╭─ DATA EXCERPTS
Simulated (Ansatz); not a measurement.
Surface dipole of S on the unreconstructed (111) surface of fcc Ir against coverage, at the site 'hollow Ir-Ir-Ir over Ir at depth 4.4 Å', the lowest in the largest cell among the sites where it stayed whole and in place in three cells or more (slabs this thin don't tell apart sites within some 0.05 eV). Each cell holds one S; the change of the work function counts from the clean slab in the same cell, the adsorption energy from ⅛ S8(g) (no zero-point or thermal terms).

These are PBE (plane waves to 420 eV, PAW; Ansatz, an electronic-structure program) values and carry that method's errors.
╰─

:: WORK REQUEST ::
Restate each record above word for word.

:: YOUR SOLUTION ::
Simulated (Ansatz); not a measurement.
Surface dipole of S on the unreconstructed (111) surface of fcc Ir against coverage, at the site 'hollow Ir-Ir-Ir over Ir at depth 4.4 Å', the lowest in the largest cell among the sites where it stayed whole and in place in three cells or more (slabs this thin don't tell apart sites within some 0.05 eV). Each cell holds one S; the change of the work function counts from the clean slab in the same cell, the adsorption energy from ⅛ S8(g) (no zero-point or thermal terms).

These are PBE (plane waves to 420 eV, PAW; Ansatz, an electronic-structure program) values and carry that method's errors.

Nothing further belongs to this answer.